Here is a listing. Repeat it exactly and in its entirety.

##############################
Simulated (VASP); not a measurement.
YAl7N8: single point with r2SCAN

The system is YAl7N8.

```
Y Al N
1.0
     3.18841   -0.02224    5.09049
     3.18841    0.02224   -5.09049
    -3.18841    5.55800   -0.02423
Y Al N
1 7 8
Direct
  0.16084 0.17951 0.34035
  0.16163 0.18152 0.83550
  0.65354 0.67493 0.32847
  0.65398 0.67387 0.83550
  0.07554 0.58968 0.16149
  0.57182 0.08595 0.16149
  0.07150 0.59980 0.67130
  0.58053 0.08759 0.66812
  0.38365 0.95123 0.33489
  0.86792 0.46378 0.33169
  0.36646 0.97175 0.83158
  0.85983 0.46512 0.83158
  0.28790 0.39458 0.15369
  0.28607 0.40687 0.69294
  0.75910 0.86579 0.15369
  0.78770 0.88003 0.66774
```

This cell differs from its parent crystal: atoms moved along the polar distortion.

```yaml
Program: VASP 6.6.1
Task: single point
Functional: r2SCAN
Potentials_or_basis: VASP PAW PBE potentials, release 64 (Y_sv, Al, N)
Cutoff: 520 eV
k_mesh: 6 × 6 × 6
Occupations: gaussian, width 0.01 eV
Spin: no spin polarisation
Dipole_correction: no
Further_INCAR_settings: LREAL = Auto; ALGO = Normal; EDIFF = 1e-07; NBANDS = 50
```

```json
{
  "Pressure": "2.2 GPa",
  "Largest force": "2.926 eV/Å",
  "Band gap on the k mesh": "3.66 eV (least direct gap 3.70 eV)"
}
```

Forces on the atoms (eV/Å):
##############################

» Task answer:
Simulated (VASP); not a measurement.
YAl7N8: single point with r2SCAN

The system is YAl7N8.

```
Y Al N
1.0
     3.18841   -0.02224    5.09049
     3.18841    0.02224   -5.09049
    -3.18841    5.55800   -0.02423
Y Al N
1 7 8
Direct
  0.16084 0.17951 0.34035
  0.16163 0.18152 0.83550
  0.65354 0.67493 0.32847
  0.65398 0.67387 0.83550
  0.07554 0.58968 0.16149
  0.57182 0.08595 0.16149
  0.07150 0.59980 0.67130
  0.58053 0.08759 0.66812
  0.38365 0.95123 0.33489
  0.86792 0.46378 0.33169
  0.36646 0.97175 0.83158
  0.85983 0.46512 0.83158
  0.28790 0.39458 0.15369
  0.28607 0.40687 0.69294
  0.75910 0.86579 0.15369
  0.78770 0.88003 0.66774
```

This cell differs from its parent crystal: atoms moved along the polar distortion.

```yaml
Program: VASP 6.6.1
Task: single point
Functional: r2SCAN
Potentials_or_basis: VASP PAW PBE potentials, release 64 (Y_sv, Al, N)
Cutoff: 520 eV
k_mesh: 6 × 6 × 6
Occupations: gaussian, width 0.01 eV
Spin: no spin polarisation
Dipole_correction: no
Further_INCAR_settings: LREAL = Auto; ALGO = Normal; EDIFF = 1e-07; NBANDS = 50
```

```json
{
  "Pressure": "2.2 GPa",
  "Largest force": "2.926 eV/Å",
  "Band gap on the k mesh": "3.66 eV (least direct gap 3.70 eV)"
}
```

Forces on the atoms (eV/Å):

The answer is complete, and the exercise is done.